§ **WORK TASK**: Return each line exactly as written. Begin with the first line of the entries and end with the line that has "# Te (P3_121, 3".

§ **STUDY MATERIAL**:
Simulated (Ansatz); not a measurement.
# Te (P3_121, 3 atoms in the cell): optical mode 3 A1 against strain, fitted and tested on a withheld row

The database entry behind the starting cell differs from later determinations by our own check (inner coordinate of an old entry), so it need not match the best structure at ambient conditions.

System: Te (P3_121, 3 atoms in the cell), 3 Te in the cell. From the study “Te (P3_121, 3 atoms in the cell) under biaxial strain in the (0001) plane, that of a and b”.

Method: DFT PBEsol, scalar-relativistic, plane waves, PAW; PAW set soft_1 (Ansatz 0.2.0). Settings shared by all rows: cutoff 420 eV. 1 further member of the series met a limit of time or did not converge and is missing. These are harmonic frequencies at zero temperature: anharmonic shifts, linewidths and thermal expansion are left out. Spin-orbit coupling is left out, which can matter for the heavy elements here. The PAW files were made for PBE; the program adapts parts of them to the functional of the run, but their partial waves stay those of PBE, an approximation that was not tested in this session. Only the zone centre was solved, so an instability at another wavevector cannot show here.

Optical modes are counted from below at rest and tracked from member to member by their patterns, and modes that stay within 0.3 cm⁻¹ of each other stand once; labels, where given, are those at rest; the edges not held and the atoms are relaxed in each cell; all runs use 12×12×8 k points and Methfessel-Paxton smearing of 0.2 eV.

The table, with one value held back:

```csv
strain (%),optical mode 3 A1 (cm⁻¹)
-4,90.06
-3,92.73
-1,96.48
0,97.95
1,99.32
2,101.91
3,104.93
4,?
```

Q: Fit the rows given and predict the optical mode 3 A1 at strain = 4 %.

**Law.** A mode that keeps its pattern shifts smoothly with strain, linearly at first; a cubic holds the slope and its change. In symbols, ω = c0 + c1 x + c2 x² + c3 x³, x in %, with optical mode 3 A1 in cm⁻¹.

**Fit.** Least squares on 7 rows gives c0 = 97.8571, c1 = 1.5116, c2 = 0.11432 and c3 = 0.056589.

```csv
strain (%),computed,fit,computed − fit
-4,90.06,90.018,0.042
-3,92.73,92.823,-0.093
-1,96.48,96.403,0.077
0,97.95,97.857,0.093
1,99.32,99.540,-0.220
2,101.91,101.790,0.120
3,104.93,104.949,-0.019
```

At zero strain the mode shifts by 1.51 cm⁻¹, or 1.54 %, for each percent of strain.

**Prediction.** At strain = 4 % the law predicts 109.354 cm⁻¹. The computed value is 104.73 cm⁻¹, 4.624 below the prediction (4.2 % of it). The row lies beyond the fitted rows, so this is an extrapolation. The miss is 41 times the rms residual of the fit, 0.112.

§ **SOLUTION**:
Simulated (Ansatz); not a measurement.
# Te (P3_121, 3 atoms in the cell): optical mode 3 A1 against strain, fitted and tested on a withheld row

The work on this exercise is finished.